EXTRACTED DATA START
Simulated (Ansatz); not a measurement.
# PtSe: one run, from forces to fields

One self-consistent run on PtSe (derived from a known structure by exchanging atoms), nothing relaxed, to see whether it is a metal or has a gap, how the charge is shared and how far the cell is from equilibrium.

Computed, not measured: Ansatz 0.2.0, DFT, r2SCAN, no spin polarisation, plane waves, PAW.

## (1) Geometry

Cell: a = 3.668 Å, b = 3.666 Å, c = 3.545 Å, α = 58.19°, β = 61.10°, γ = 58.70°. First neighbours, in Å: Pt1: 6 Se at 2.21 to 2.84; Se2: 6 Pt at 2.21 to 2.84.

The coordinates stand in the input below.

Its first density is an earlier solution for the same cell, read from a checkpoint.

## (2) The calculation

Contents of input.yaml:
EXTRACTED DATA END

_REQUIRED ACTION:_
Reproduce exactly every line that sits between the start of the entries and the line bearing "## (1) Geometry", counting both of those lines.

_EXERCISE RESPONSE:_
Simulated (Ansatz); not a measurement.
# PtSe: one run, from forces to fields

One self-consistent run on PtSe (derived from a known structure by exchanging atoms), nothing relaxed, to see whether it is a metal or has a gap, how the charge is shared and how far the cell is from equilibrium.

Computed, not measured: Ansatz 0.2.0, DFT, r2SCAN, no spin polarisation, plane waves, PAW.

## (1) Geometry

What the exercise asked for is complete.